☆ ☆ ☆ ☆
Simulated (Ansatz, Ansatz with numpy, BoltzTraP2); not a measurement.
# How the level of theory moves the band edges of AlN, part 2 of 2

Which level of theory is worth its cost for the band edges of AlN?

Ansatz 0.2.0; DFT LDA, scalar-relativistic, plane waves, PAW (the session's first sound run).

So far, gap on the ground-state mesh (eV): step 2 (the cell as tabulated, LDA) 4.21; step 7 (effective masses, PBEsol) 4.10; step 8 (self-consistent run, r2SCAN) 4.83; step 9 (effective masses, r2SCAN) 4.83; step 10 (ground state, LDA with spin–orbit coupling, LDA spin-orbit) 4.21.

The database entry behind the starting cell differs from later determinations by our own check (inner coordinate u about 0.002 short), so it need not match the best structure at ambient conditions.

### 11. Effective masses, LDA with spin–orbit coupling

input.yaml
☆ ☆ ☆ ☆

| ACTIVITY |
Once you have read the material above, write all of it out again exactly.

| ANSWER SECTION |
Simulated (Ansatz, Ansatz with numpy, BoltzTraP2); not a measurement.
# How the level of theory moves the band edges of AlN, part 2 of 2

Which level of theory is worth its cost for the band edges of AlN?

Ansatz 0.2.0; DFT LDA, scalar-relativistic, plane waves, PAW (the session's first sound run).

So far, gap on the ground-state mesh (eV): step 2 (the cell as tabulated, LDA) 4.21; step 7 (effective masses, PBEsol) 4.10; step 8 (self-consistent run, r2SCAN) 4.83; step 9 (effective masses, r2SCAN) 4.83; step 10 (ground state, LDA with spin–orbit coupling, LDA spin-orbit) 4.21.

The database entry behind the starting cell differs from later determinations by our own check (inner coordinate u about 0.002 short), so it need not match the best structure at ambient conditions.

### 11. Effective masses, LDA with spin–orbit coupling

input.yaml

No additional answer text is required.